__Dataset records__:
----------------------------------------

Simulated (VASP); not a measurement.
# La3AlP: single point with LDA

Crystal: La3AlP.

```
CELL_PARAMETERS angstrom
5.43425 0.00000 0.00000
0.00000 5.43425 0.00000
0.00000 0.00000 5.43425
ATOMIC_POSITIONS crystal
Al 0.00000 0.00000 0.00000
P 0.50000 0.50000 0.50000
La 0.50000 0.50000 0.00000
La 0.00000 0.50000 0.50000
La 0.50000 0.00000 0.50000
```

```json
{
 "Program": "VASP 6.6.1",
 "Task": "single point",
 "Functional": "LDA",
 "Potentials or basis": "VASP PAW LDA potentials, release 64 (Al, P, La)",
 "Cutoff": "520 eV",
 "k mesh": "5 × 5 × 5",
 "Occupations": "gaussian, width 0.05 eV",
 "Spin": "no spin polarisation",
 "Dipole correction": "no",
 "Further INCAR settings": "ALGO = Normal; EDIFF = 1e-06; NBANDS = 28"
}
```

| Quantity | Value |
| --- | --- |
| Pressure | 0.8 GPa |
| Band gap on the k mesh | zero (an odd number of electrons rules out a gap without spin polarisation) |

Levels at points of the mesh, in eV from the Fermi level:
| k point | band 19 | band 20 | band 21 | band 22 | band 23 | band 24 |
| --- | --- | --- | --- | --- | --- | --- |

----------------------------------------

__Work item__: Return everything in the records. Keep each line exactly as written.

__Answer area__:
Simulated (VASP); not a measurement.
# La3AlP: single point with LDA

Crystal: La3AlP.

```
CELL_PARAMETERS angstrom
5.43425 0.00000 0.00000
0.00000 5.43425 0.00000
0.00000 0.00000 5.43425
ATOMIC_POSITIONS crystal
Al 0.00000 0.00000 0.00000
P 0.50000 0.50000 0.50000
La 0.50000 0.50000 0.00000
La 0.00000 0.50000 0.50000
La 0.50000 0.00000 0.50000
```

```json
{
 "Program": "VASP 6.6.1",
 "Task": "single point",
 "Functional": "LDA",
 "Potentials or basis": "VASP PAW LDA potentials, release 64 (Al, P, La)",
 "Cutoff": "520 eV",
 "k mesh": "5 × 5 × 5",
 "Occupations": "gaussian, width 0.05 eV",
 "Spin": "no spin polarisation",
 "Dipole correction": "no",
 "Further INCAR settings": "ALGO = Normal; EDIFF = 1e-06; NBANDS = 28"
}
```

| Quantity | Value |
| --- | --- |
| Pressure | 0.8 GPa |
| Band gap on the k mesh | zero (an odd number of electrons rules out a gap without spin polarisation) |

Levels at points of the mesh, in eV from the Fermi level:
| k point | band 19 | band 20 | band 21 | band 22 | band 23 | band 24 |
| --- | --- | --- | --- | --- | --- | --- |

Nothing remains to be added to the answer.